▶ [Work task]:
Exactly retype the lines of the material from its first line to the line with "Property: bond dissociation", including both.

/---
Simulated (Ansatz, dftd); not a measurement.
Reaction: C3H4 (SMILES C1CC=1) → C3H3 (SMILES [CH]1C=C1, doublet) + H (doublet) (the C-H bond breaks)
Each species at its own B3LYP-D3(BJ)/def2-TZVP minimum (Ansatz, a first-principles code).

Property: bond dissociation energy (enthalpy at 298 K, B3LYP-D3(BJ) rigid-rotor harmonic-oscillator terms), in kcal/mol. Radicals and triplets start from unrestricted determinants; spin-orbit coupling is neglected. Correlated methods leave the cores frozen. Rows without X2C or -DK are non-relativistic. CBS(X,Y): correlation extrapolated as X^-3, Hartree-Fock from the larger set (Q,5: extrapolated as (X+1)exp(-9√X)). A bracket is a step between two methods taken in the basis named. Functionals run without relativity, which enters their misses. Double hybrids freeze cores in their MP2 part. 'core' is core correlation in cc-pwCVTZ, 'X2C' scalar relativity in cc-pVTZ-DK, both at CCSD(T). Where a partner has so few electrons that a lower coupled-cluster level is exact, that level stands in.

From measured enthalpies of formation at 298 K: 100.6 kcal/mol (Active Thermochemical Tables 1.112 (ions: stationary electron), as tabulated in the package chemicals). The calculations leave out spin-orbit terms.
\---

▶ [Response]:
Simulated (Ansatz, dftd); not a measurement.
Reaction: C3H4 (SMILES C1CC=1) → C3H3 (SMILES [CH]1C=C1, doublet) + H (doublet) (the C-H bond breaks)
Each species at its own B3LYP-D3(BJ)/def2-TZVP minimum (Ansatz, a first-principles code).

Property: bond dissociation energy (enthalpy at 298 K, B3LYP-D3(BJ) rigid-rotor harmonic-oscillator terms), in kcal/mol. Radicals and triplets start from unrestricted determinants; spin-orbit coupling is neglected. Correlated methods leave the cores frozen. Rows without X2C or -DK are non-relativistic. CBS(X,Y): correlation extrapolated as X^-3, Hartree-Fock from the larger set (Q,5: extrapolated as (X+1)exp(-9√X)). A bracket is a step between two methods taken in the basis named. Functionals run without relativity, which enters their misses. Double hybrids freeze cores in their MP2 part. 'core' is core correlation in cc-pwCVTZ, 'X2C' scalar relativity in cc-pVTZ-DK, both at CCSD(T). Where a partner has so few electrons that a lower coupled-cluster level is exact, that level stands in.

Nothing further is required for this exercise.